───

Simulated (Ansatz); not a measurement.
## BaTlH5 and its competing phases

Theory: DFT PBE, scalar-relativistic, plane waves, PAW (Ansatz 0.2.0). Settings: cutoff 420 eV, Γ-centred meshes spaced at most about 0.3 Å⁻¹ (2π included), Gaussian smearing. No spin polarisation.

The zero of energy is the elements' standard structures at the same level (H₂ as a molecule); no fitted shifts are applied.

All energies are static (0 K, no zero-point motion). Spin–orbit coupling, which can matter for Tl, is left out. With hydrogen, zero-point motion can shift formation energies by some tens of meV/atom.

───

* [Assigned task]: Extract every entry above as it appears.

* [Written response]:
Simulated (Ansatz); not a measurement.
## BaTlH5 and its competing phases

Theory: DFT PBE, scalar-relativistic, plane waves, PAW (Ansatz 0.2.0). Settings: cutoff 420 eV, Γ-centred meshes spaced at most about 0.3 Å⁻¹ (2π included), Gaussian smearing. No spin polarisation.

The zero of energy is the elements' standard structures at the same level (H₂ as a molecule); no fitted shifts are applied.

All energies are static (0 K, no zero-point motion). Spin–orbit coupling, which can matter for Tl, is left out. With hydrogen, zero-point motion can shift formation energies by some tens of meV/atom.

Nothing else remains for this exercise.